START Supplied records

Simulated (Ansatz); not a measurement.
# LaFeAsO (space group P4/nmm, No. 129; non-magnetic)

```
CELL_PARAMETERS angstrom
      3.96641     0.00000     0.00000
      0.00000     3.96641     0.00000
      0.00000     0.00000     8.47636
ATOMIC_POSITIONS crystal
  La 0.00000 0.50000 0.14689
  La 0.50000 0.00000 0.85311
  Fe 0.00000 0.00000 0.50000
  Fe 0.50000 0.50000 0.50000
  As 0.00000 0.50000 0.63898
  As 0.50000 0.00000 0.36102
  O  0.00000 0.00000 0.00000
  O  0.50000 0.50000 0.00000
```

END Supplied records

**Action item:**
Transcribe the material exactly as it reads.

**Worked solution:**
Simulated (Ansatz); not a measurement.
# LaFeAsO (space group P4/nmm, No. 129; non-magnetic)

```
CELL_PARAMETERS angstrom
      3.96641     0.00000     0.00000
      0.00000     3.96641     0.00000
      0.00000     0.00000     8.47636
ATOMIC_POSITIONS crystal
  La 0.00000 0.50000 0.14689
  La 0.50000 0.00000 0.85311
  Fe 0.00000 0.00000 0.50000
  Fe 0.50000 0.50000 0.50000
  As 0.00000 0.50000 0.63898
  As 0.50000 0.00000 0.36102
  O  0.00000 0.00000 0.00000
  O  0.50000 0.50000 0.00000
```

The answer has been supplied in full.